**Work request**
Your answer must be the full listing below, repeated exactly.

━━━━━ Recorded data

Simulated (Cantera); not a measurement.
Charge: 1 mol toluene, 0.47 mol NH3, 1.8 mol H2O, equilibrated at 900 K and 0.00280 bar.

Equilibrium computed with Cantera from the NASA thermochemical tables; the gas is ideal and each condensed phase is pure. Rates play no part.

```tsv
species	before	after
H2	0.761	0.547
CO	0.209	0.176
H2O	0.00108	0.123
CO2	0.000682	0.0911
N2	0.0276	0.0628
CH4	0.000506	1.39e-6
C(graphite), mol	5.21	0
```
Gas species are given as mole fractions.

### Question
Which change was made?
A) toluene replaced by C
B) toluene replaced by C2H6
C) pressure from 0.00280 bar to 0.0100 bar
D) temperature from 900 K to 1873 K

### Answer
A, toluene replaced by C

━━━━━━━━━━

**Task solution**
Simulated (Cantera); not a measurement.
Charge: 1 mol toluene, 0.47 mol NH3, 1.8 mol H2O, equilibrated at 900 K and 0.00280 bar.

Equilibrium computed with Cantera from the NASA thermochemical tables; the gas is ideal and each condensed phase is pure. Rates play no part.

```tsv
species	before	after
H2	0.761	0.547
CO	0.209	0.176
H2O	0.00108	0.123
CO2	0.000682	0.0911
N2	0.0276	0.0628
CH4	0.000506	1.39e-6
C(graphite), mol	5.21	0
```
Gas species are given as mole fractions.

### Question
Which change was made?
A) toluene replaced by C
B) toluene replaced by C2H6
C) pressure from 0.00280 bar to 0.0100 bar
D) temperature from 900 K to 1873 K

### Answer
A, toluene replaced by C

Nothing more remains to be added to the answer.